··· Dataset extract ···
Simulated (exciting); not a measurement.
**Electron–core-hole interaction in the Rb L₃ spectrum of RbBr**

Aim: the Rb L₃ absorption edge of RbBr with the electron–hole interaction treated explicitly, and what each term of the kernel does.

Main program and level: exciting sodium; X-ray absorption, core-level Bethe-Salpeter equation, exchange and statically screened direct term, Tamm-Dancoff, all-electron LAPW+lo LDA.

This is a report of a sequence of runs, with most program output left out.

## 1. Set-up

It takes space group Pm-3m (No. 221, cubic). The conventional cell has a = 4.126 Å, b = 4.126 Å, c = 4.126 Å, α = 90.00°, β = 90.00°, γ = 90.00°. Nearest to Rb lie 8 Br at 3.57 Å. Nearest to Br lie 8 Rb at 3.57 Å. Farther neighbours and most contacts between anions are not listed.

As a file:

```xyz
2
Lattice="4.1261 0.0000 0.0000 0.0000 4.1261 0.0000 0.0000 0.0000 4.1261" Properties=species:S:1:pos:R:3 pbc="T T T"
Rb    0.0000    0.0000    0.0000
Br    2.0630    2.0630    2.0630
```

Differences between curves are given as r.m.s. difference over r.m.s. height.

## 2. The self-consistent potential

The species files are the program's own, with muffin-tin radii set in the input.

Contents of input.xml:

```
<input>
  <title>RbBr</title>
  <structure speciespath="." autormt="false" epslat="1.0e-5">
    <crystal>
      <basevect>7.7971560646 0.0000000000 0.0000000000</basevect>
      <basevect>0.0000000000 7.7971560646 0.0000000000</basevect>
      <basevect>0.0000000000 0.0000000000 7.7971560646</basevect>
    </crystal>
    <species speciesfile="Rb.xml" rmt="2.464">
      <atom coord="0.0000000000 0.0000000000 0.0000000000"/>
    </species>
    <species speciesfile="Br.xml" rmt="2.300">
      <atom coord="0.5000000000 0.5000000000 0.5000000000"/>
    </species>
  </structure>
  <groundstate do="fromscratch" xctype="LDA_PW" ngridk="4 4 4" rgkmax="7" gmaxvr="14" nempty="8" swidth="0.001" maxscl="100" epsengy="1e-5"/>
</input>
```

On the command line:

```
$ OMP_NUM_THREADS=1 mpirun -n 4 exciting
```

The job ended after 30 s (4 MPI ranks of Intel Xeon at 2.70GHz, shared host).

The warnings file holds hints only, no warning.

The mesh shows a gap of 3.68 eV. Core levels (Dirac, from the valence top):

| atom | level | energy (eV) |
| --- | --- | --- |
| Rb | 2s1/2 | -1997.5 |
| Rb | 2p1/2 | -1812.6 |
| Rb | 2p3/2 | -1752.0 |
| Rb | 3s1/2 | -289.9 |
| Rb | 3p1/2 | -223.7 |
···

## Requirement
Which lines should be output? Exactly those from the first line of the data through the line containing "## 2. The self-consistent potential", inclusive.

## Answer area
Simulated (exciting); not a measurement.
**Electron–core-hole interaction in the Rb L₃ spectrum of RbBr**

Aim: the Rb L₃ absorption edge of RbBr with the electron–hole interaction treated explicitly, and what each term of the kernel does.

Main program and level: exciting sodium; X-ray absorption, core-level Bethe-Salpeter equation, exchange and statically screened direct term, Tamm-Dancoff, all-electron LAPW+lo LDA.

This is a report of a sequence of runs, with most program output left out.

## 1. Set-up

It takes space group Pm-3m (No. 221, cubic). The conventional cell has a = 4.126 Å, b = 4.126 Å, c = 4.126 Å, α = 90.00°, β = 90.00°, γ = 90.00°. Nearest to Rb lie 8 Br at 3.57 Å. Nearest to Br lie 8 Rb at 3.57 Å. Farther neighbours and most contacts between anions are not listed.

As a file:

```xyz
2
Lattice="4.1261 0.0000 0.0000 0.0000 4.1261 0.0000 0.0000 0.0000 4.1261" Properties=species:S:1:pos:R:3 pbc="T T T"
Rb    0.0000    0.0000    0.0000
Br    2.0630    2.0630    2.0630
```

Differences between curves are given as r.m.s. difference over r.m.s. height.

## 2. The self-consistent potential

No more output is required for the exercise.